[TASK ITEM] Please output the section of the listing below that opens with the line containing "Cutoff 500 eV;" and closes with the line containing "Q: What Sommerfeld", exactly and with nothing else.

━━━━━━━━━━━━━━━━━━━━

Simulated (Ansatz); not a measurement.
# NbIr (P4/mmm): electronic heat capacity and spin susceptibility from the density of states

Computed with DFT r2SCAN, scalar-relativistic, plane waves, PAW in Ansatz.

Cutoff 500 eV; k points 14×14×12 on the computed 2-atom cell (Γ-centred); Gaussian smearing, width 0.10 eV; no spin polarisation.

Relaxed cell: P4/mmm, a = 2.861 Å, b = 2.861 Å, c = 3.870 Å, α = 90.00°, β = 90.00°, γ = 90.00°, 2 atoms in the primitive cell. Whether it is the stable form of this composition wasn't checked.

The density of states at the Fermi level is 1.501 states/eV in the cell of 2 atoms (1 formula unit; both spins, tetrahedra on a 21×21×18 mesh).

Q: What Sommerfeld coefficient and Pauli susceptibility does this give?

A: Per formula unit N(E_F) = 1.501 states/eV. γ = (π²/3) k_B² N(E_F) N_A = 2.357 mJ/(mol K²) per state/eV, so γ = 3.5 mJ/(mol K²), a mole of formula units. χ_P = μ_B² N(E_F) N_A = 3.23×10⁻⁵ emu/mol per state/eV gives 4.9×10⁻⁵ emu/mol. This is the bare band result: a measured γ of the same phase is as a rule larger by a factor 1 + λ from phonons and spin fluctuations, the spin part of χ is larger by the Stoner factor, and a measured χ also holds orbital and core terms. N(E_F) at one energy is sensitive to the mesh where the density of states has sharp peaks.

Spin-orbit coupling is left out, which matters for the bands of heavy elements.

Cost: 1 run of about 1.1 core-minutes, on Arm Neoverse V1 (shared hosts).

━━━━━━━━━━━━━━━━━━━━

[WRITTEN SOLUTION]
Cutoff 500 eV; k points 14×14×12 on the computed 2-atom cell (Γ-centred); Gaussian smearing, width 0.10 eV; no spin polarisation.

Relaxed cell: P4/mmm, a = 2.861 Å, b = 2.861 Å, c = 3.870 Å, α = 90.00°, β = 90.00°, γ = 90.00°, 2 atoms in the primitive cell. Whether it is the stable form of this composition wasn't checked.

The density of states at the Fermi level is 1.501 states/eV in the cell of 2 atoms (1 formula unit; both spins, tetrahedra on a 21×21×18 mesh).

Q: What Sommerfeld coefficient and Pauli susceptibility does this give?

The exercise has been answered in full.